**Work request:**
Which lines of the entries below run from the one holding "From the valence edge to" to the one holding "4.28 | 4.28 |", inclusive? Set down exactly those lines and no others.

**Dataset excerpts:**
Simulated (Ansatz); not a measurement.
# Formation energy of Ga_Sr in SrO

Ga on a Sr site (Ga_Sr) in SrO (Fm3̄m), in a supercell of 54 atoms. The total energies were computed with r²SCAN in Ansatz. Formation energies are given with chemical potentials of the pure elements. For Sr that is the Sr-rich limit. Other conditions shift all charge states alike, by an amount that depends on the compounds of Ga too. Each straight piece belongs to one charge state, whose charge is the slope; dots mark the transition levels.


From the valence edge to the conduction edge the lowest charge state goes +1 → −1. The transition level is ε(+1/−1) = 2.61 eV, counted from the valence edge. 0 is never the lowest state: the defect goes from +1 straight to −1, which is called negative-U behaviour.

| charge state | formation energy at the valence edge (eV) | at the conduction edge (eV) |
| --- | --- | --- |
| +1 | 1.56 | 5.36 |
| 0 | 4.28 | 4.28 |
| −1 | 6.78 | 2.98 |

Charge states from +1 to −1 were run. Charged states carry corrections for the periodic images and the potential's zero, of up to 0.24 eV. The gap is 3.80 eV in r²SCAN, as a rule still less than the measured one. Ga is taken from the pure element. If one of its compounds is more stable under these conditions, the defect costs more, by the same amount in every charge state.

**Exercise answer:**
From the valence edge to the conduction edge the lowest charge state goes +1 → −1. The transition level is ε(+1/−1) = 2.61 eV, counted from the valence edge. 0 is never the lowest state: the defect goes from +1 straight to −1, which is called negative-U behaviour.

| charge state | formation energy at the valence edge (eV) | at the conduction edge (eV) |
| --- | --- | --- |
| +1 | 1.56 | 5.36 |
| 0 | 4.28 | 4.28 |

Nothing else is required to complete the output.